> _Given data_
=====

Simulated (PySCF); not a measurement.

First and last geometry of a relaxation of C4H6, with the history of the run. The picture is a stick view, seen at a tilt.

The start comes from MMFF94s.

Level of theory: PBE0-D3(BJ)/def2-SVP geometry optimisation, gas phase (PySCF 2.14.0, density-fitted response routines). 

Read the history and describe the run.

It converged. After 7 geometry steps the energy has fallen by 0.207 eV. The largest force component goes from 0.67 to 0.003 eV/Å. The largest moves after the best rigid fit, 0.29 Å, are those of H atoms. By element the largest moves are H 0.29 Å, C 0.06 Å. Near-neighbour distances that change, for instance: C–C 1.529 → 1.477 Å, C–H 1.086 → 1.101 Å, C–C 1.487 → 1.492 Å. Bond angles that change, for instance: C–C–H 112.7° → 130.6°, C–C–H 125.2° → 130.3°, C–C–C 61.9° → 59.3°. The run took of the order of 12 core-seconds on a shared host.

=====

Your answer should consist of the lines from the line with "First and last" to the line with "Read the history and describe the run." above, repeated exactly, both ends included.

> _Your response_
First and last geometry of a relaxation of C4H6, with the history of the run. The picture is a stick view, seen at a tilt.

The start comes from MMFF94s.

Level of theory: PBE0-D3(BJ)/def2-SVP geometry optimisation, gas phase (PySCF 2.14.0, density-fitted response routines). 

Read the history and describe the run.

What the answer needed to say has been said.